(ACTION ITEM):
Please print the whole listing below exactly as it stands.

(INFORMATION SHOWN):

────────────────────

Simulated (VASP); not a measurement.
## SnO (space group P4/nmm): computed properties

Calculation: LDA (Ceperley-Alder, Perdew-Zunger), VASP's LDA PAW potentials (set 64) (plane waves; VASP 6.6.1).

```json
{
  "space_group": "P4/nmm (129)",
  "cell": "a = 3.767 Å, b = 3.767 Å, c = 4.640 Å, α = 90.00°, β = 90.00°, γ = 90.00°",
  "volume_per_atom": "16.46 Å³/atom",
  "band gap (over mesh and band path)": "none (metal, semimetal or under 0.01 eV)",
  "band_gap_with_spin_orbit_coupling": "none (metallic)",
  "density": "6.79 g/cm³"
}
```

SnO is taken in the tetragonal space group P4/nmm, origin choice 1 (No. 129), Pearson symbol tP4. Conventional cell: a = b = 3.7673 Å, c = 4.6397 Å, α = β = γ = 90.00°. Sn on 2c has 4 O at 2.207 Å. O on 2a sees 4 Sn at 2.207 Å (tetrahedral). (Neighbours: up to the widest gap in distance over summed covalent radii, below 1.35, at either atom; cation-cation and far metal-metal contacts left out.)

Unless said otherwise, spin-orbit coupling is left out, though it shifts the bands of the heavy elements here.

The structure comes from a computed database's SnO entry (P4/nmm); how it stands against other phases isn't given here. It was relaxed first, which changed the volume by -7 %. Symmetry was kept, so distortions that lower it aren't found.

────────────────────

(EXPECTED ANSWER):
Simulated (VASP); not a measurement.
## SnO (space group P4/nmm): computed properties

Calculation: LDA (Ceperley-Alder, Perdew-Zunger), VASP's LDA PAW potentials (set 64) (plane waves; VASP 6.6.1).

```json
{
  "space_group": "P4/nmm (129)",
  "cell": "a = 3.767 Å, b = 3.767 Å, c = 4.640 Å, α = 90.00°, β = 90.00°, γ = 90.00°",
  "volume_per_atom": "16.46 Å³/atom",
  "band gap (over mesh and band path)": "none (metal, semimetal or under 0.01 eV)",
  "band_gap_with_spin_orbit_coupling": "none (metallic)",
  "density": "6.79 g/cm³"
}
```

SnO is taken in the tetragonal space group P4/nmm, origin choice 1 (No. 129), Pearson symbol tP4. Conventional cell: a = b = 3.7673 Å, c = 4.6397 Å, α = β = γ = 90.00°. Sn on 2c has 4 O at 2.207 Å. O on 2a sees 4 Sn at 2.207 Å (tetrahedral). (Neighbours: up to the widest gap in distance over summed covalent radii, below 1.35, at either atom; cation-cation and far metal-metal contacts left out.)

Unless said otherwise, spin-orbit coupling is left out, though it shifts the bands of the heavy elements here.

The structure comes from a computed database's SnO entry (P4/nmm); how it stands against other phases isn't given here. It was relaxed first, which changed the volume by -7 %. Symmetry was kept, so distortions that lower it aren't found.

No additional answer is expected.